* **Requirement**
Exactly reproduce the data from its first line through the line with "C4H6: 10 atoms, total", leaving out every line after it.

++++++++

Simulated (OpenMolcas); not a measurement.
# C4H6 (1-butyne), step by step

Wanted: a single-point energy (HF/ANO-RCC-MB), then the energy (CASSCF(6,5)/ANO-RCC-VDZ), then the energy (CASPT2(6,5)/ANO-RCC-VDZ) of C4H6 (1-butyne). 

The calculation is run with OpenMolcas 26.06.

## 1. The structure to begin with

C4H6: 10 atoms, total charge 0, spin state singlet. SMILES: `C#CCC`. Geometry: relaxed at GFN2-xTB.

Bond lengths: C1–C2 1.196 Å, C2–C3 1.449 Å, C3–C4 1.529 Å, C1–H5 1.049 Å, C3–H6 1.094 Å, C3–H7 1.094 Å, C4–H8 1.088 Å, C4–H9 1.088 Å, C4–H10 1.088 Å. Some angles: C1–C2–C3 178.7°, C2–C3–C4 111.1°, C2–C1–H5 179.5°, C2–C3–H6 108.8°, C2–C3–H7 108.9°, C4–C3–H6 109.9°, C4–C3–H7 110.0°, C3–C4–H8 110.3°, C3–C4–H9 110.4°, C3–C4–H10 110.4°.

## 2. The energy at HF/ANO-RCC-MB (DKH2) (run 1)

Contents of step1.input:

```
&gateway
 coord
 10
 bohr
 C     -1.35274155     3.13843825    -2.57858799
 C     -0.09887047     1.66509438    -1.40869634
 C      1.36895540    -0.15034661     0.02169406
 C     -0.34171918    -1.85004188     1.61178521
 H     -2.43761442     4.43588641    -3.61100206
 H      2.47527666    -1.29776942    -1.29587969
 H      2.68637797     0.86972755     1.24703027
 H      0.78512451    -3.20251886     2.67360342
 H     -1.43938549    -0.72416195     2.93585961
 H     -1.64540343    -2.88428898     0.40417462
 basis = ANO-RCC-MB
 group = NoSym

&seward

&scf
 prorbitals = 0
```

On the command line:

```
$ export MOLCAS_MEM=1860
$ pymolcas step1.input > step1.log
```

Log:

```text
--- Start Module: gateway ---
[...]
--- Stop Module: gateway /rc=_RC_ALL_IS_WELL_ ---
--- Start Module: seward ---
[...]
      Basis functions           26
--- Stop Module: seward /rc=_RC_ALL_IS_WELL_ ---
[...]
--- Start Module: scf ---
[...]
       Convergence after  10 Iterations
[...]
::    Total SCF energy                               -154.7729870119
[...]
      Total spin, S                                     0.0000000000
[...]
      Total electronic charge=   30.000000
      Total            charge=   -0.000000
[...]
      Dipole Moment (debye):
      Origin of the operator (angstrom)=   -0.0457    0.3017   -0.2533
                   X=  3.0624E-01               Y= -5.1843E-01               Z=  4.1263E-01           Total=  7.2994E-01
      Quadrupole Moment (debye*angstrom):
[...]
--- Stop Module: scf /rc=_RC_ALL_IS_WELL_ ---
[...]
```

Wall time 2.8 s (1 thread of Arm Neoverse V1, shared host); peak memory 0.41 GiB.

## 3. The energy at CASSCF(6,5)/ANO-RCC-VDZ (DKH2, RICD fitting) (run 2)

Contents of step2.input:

++++++++

* **Solution**
Simulated (OpenMolcas); not a measurement.
# C4H6 (1-butyne), step by step

Wanted: a single-point energy (HF/ANO-RCC-MB), then the energy (CASSCF(6,5)/ANO-RCC-VDZ), then the energy (CASPT2(6,5)/ANO-RCC-VDZ) of C4H6 (1-butyne). 

The calculation is run with OpenMolcas 26.06.

## 1. The structure to begin with

C4H6: 10 atoms, total charge 0, spin state singlet. SMILES: `C#CCC`. Geometry: relaxed at GFN2-xTB.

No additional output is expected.